EXERCISE: Set down a word-for-word copy of the data below, limited to the lines from the first through the line with "Answer. A metal: 2".

*** Opening RECORDED INFORMATION ***
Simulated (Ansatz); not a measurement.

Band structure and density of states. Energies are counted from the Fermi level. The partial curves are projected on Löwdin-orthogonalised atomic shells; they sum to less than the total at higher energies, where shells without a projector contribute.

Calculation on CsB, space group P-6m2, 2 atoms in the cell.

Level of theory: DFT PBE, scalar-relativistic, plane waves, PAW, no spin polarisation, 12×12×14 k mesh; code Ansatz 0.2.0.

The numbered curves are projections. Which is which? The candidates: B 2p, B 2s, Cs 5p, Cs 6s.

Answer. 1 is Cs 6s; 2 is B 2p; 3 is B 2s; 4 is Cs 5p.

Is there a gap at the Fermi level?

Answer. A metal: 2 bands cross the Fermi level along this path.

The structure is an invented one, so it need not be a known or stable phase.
*** Closing RECORDED INFORMATION ***

REPLY:
Simulated (Ansatz); not a measurement.

Band structure and density of states. Energies are counted from the Fermi level. The partial curves are projected on Löwdin-orthogonalised atomic shells; they sum to less than the total at higher energies, where shells without a projector contribute.

Calculation on CsB, space group P-6m2, 2 atoms in the cell.

Level of theory: DFT PBE, scalar-relativistic, plane waves, PAW, no spin polarisation, 12×12×14 k mesh; code Ansatz 0.2.0.

The numbered curves are projections. Which is which? The candidates: B 2p, B 2s, Cs 5p, Cs 6s.

Answer. 1 is Cs 6s; 2 is B 2p; 3 is B 2s; 4 is Cs 5p.

Is there a gap at the Fermi level?

Answer. A metal: 2 bands cross the Fermi level along this path.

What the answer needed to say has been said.